| Action item |
The response must consist of the lines below from the one with "Atom numbers follow the list: In1, Rh2." through the one with "Spin–orbit coupling is", exactly as they appear and with both ends kept.

| Exercise data |
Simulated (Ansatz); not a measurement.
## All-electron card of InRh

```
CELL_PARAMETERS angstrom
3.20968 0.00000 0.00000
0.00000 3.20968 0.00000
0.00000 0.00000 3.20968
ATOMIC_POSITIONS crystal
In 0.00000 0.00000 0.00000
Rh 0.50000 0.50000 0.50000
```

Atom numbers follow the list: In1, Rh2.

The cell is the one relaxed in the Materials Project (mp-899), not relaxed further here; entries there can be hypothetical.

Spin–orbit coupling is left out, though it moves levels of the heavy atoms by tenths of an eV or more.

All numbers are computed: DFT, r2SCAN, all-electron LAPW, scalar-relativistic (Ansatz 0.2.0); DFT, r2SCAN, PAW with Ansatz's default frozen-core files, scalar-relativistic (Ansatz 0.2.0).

| Exercise response |
Atom numbers follow the list: In1, Rh2.

The cell is the one relaxed in the Materials Project (mp-899), not relaxed further here; entries there can be hypothetical.

Spin–orbit coupling is left out, though it moves levels of the heavy atoms by tenths of an eV or more.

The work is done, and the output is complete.